ACTIVITY =
In the answer, each line of the listing should appear again unchanged.

DATA EXTRACTS =
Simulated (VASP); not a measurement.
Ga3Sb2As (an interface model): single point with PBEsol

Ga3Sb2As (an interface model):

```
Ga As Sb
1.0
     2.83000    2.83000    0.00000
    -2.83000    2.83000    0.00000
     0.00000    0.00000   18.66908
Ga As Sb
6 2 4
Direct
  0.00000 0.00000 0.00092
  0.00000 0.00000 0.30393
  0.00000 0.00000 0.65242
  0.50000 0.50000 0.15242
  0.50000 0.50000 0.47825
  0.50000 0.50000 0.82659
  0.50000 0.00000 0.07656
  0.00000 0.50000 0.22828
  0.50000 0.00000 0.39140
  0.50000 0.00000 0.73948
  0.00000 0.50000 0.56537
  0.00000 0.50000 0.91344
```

WRITTEN REPLY =
Simulated (VASP); not a measurement.
Ga3Sb2As (an interface model): single point with PBEsol

Ga3Sb2As (an interface model):

```
Ga As Sb
1.0
     2.83000    2.83000    0.00000
    -2.83000    2.83000    0.00000
     0.00000    0.00000   18.66908
Ga As Sb
6 2 4
Direct
  0.00000 0.00000 0.00092
  0.00000 0.00000 0.30393
  0.00000 0.00000 0.65242
  0.50000 0.50000 0.15242
  0.50000 0.50000 0.47825
  0.50000 0.50000 0.82659
  0.50000 0.00000 0.07656
  0.00000 0.50000 0.22828
  0.50000 0.00000 0.39140
  0.50000 0.00000 0.73948
  0.00000 0.50000 0.56537
  0.00000 0.50000 0.91344
```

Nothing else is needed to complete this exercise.